START Dataset extract

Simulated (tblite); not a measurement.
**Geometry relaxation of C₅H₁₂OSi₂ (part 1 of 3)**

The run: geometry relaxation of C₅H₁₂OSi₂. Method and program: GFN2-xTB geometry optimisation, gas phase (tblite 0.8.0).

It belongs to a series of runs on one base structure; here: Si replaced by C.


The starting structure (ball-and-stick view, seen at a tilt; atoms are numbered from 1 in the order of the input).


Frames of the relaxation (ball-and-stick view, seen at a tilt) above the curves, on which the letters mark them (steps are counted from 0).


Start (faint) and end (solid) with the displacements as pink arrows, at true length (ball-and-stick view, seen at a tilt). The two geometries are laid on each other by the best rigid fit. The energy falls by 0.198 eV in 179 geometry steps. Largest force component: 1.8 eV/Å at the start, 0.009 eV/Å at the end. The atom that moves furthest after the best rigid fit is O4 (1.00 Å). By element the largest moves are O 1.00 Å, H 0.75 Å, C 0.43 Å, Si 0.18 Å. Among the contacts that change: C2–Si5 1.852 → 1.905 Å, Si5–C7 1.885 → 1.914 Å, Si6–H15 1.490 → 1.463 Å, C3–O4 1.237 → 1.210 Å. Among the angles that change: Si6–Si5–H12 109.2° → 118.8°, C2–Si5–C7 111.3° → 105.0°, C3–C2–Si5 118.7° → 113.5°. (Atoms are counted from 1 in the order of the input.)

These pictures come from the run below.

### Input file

END Dataset extract

Each record must be copied out exactly and in full.

> [Task solution]:
Simulated (tblite); not a measurement.
**Geometry relaxation of C₅H₁₂OSi₂ (part 1 of 3)**

The run: geometry relaxation of C₅H₁₂OSi₂. Method and program: GFN2-xTB geometry optimisation, gas phase (tblite 0.8.0).

It belongs to a series of runs on one base structure; here: Si replaced by C.


The starting structure (ball-and-stick view, seen at a tilt; atoms are numbered from 1 in the order of the input).


Frames of the relaxation (ball-and-stick view, seen at a tilt) above the curves, on which the letters mark them (steps are counted from 0).


Start (faint) and end (solid) with the displacements as pink arrows, at true length (ball-and-stick view, seen at a tilt). The two geometries are laid on each other by the best rigid fit. The energy falls by 0.198 eV in 179 geometry steps. Largest force component: 1.8 eV/Å at the start, 0.009 eV/Å at the end. The atom that moves furthest after the best rigid fit is O4 (1.00 Å). By element the largest moves are O 1.00 Å, H 0.75 Å, C 0.43 Å, Si 0.18 Å. Among the contacts that change: C2–Si5 1.852 → 1.905 Å, Si5–C7 1.885 → 1.914 Å, Si6–H15 1.490 → 1.463 Å, C3–O4 1.237 → 1.210 Å. Among the angles that change: Si6–Si5–H12 109.2° → 118.8°, C2–Si5–C7 111.3° → 105.0°, C3–C2–Si5 118.7° → 113.5°. (Atoms are counted from 1 in the order of the input.)

These pictures come from the run below.

### Input file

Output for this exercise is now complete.